### REQUIREMENT
Would you print the whole listing again, word for word?

### STORED DATA
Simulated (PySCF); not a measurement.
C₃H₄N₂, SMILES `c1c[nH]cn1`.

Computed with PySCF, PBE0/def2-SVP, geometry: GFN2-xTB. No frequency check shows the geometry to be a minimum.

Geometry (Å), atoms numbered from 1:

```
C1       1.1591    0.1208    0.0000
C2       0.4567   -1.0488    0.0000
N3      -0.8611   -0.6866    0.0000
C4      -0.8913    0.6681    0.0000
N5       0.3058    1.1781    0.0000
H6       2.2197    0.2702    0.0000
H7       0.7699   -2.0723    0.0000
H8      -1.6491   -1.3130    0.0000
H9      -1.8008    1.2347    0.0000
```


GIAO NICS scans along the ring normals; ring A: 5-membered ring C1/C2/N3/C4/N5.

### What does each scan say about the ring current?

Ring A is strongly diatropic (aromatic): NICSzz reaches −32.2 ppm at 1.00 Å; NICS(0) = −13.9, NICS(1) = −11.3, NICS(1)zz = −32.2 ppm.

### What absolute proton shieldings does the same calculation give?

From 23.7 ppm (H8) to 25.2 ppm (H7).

### EXERCISE ANSWER
Simulated (PySCF); not a measurement.
C₃H₄N₂, SMILES `c1c[nH]cn1`.

Computed with PySCF, PBE0/def2-SVP, geometry: GFN2-xTB. No frequency check shows the geometry to be a minimum.

Geometry (Å), atoms numbered from 1:

```
C1       1.1591    0.1208    0.0000
C2       0.4567   -1.0488    0.0000
N3      -0.8611   -0.6866    0.0000
C4      -0.8913    0.6681    0.0000
N5       0.3058    1.1781    0.0000
H6       2.2197    0.2702    0.0000
H7       0.7699   -2.0723    0.0000
H8      -1.6491   -1.3130    0.0000
H9      -1.8008    1.2347    0.0000
```


GIAO NICS scans along the ring normals; ring A: 5-membered ring C1/C2/N3/C4/N5.

### What does each scan say about the ring current?

Ring A is strongly diatropic (aromatic): NICSzz reaches −32.2 ppm at 1.00 Å; NICS(0) = −13.9, NICS(1) = −11.3, NICS(1)zz = −32.2 ppm.

### What absolute proton shieldings does the same calculation give?

From 23.7 ppm (H8) to 25.2 ppm (H7).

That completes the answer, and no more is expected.